Copy the lines below exactly. Start at the first and finish with the line containing "Question: by how".

(EXCERPTED RECORDS begins)

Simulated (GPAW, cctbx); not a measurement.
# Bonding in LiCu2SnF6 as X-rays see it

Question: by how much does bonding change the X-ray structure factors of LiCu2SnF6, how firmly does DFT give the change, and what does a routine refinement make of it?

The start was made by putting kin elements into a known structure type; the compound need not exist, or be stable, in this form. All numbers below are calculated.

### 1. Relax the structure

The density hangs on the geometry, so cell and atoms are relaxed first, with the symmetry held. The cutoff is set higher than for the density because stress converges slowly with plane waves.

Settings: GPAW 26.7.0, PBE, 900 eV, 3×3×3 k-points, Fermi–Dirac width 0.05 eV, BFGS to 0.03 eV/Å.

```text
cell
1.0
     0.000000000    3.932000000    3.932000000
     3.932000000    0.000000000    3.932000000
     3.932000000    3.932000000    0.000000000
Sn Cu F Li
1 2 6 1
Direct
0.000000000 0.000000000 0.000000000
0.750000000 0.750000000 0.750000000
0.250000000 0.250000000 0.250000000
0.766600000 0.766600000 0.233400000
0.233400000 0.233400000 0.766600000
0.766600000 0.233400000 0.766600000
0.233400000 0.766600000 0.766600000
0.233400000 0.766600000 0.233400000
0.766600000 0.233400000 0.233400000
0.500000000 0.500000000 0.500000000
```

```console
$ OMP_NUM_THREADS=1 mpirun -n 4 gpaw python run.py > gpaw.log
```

(EXCERPTED RECORDS ends)

(WRITTEN ANSWER):
Simulated (GPAW, cctbx); not a measurement.
# Bonding in LiCu2SnF6 as X-rays see it

Question: by how much does bonding change the X-ray structure factors of LiCu2SnF6, how firmly does DFT give the change, and what does a routine refinement make of it?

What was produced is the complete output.